[Extracted material — start]

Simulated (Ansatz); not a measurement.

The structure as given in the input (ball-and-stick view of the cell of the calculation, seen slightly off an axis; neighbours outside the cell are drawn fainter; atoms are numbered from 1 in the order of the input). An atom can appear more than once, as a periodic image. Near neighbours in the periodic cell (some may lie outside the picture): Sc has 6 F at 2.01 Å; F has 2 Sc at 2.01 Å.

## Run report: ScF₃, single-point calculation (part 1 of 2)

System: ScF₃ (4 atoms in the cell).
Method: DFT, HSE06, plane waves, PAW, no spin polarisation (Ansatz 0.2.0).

[Extracted material — finish]

* **Assigned task**: Give the full listing above again, exactly as it was presented.

* **Answer space**:
Simulated (Ansatz); not a measurement.

The structure as given in the input (ball-and-stick view of the cell of the calculation, seen slightly off an axis; neighbours outside the cell are drawn fainter; atoms are numbered from 1 in the order of the input). An atom can appear more than once, as a periodic image. Near neighbours in the periodic cell (some may lie outside the picture): Sc has 6 F at 2.01 Å; F has 2 Sc at 2.01 Å.

## Run report: ScF₃, single-point calculation (part 1 of 2)

System: ScF₃ (4 atoms in the cell).
Method: DFT, HSE06, plane waves, PAW, no spin polarisation (Ansatz 0.2.0).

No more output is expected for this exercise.